- _Material supplied_
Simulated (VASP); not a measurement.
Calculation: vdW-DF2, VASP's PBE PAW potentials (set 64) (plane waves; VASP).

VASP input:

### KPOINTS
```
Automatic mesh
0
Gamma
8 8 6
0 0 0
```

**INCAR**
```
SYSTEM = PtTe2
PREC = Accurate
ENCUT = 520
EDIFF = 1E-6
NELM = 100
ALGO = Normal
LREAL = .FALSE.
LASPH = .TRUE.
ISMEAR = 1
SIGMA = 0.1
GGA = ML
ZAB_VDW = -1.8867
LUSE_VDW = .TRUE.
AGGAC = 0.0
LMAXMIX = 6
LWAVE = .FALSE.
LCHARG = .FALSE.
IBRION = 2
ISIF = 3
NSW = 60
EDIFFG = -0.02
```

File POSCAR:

- _Activity_
Transcribe the entire listing without a single omission.

- _Exercise answer_
Simulated (VASP); not a measurement.
Calculation: vdW-DF2, VASP's PBE PAW potentials (set 64) (plane waves; VASP).

VASP input:

### KPOINTS
```
Automatic mesh
0
Gamma
8 8 6
0 0 0
```

**INCAR**
```
SYSTEM = PtTe2
PREC = Accurate
ENCUT = 520
EDIFF = 1E-6
NELM = 100
ALGO = Normal
LREAL = .FALSE.
LASPH = .TRUE.
ISMEAR = 1
SIGMA = 0.1
GGA = ML
ZAB_VDW = -1.8867
LUSE_VDW = .TRUE.
AGGAC = 0.0
LMAXMIX = 6
LWAVE = .FALSE.
LCHARG = .FALSE.
IBRION = 2
ISIF = 3
NSW = 60
EDIFFG = -0.02
```

File POSCAR:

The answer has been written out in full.